** Data provided follows **
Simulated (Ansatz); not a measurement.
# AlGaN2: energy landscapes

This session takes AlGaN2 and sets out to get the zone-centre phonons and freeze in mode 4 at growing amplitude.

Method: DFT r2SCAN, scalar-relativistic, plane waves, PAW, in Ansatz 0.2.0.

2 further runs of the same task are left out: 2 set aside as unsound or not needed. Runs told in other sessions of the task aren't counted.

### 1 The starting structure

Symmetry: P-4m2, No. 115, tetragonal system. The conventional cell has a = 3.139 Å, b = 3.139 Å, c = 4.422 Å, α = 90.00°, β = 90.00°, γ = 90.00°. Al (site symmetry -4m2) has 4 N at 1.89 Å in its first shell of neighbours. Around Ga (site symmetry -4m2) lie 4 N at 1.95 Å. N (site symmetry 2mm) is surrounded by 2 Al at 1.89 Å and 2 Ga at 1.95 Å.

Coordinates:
** End of Data provided **

_Required action_: What is needed here is an exact copy of all the records above.

_Expected answer_:
Simulated (Ansatz); not a measurement.
# AlGaN2: energy landscapes

This session takes AlGaN2 and sets out to get the zone-centre phonons and freeze in mode 4 at growing amplitude.

Method: DFT r2SCAN, scalar-relativistic, plane waves, PAW, in Ansatz 0.2.0.

2 further runs of the same task are left out: 2 set aside as unsound or not needed. Runs told in other sessions of the task aren't counted.

### 1 The starting structure

Symmetry: P-4m2, No. 115, tetragonal system. The conventional cell has a = 3.139 Å, b = 3.139 Å, c = 4.422 Å, α = 90.00°, β = 90.00°, γ = 90.00°. Al (site symmetry -4m2) has 4 N at 1.89 Å in its first shell of neighbours. Around Ga (site symmetry -4m2) lie 4 N at 1.95 Å. N (site symmetry 2mm) is surrounded by 2 Al at 1.89 Å and 2 Ga at 1.95 Å.

Coordinates:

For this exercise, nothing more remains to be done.